▸ Study material
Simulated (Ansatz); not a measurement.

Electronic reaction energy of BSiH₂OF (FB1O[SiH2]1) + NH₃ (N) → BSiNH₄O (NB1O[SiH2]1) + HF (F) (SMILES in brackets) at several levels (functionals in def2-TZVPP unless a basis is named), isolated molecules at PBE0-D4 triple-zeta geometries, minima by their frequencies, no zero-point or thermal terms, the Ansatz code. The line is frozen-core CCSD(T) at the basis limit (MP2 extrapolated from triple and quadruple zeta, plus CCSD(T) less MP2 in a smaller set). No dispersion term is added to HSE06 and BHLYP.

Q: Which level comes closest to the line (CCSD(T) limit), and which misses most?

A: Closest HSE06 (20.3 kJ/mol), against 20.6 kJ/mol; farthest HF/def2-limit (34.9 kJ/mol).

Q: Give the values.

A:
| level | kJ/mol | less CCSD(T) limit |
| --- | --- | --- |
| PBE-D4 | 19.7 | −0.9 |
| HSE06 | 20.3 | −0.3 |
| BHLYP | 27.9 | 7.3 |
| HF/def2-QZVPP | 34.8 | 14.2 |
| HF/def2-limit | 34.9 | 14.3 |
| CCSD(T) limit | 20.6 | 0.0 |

▸ Assigned task
Repeat all of the listing above exactly, leaving nothing out.

▸ Expected answer
Simulated (Ansatz); not a measurement.

Electronic reaction energy of BSiH₂OF (FB1O[SiH2]1) + NH₃ (N) → BSiNH₄O (NB1O[SiH2]1) + HF (F) (SMILES in brackets) at several levels (functionals in def2-TZVPP unless a basis is named), isolated molecules at PBE0-D4 triple-zeta geometries, minima by their frequencies, no zero-point or thermal terms, the Ansatz code. The line is frozen-core CCSD(T) at the basis limit (MP2 extrapolated from triple and quadruple zeta, plus CCSD(T) less MP2 in a smaller set). No dispersion term is added to HSE06 and BHLYP.

Q: Which level comes closest to the line (CCSD(T) limit), and which misses most?

A: Closest HSE06 (20.3 kJ/mol), against 20.6 kJ/mol; farthest HF/def2-limit (34.9 kJ/mol).

Q: Give the values.

A:
| level | kJ/mol | less CCSD(T) limit |
| --- | --- | --- |
| PBE-D4 | 19.7 | −0.9 |
| HSE06 | 20.3 | −0.3 |
| BHLYP | 27.9 | 7.3 |
| HF/def2-QZVPP | 34.8 | 14.2 |
| HF/def2-limit | 34.9 | 14.3 |
| CCSD(T) limit | 20.6 | 0.0 |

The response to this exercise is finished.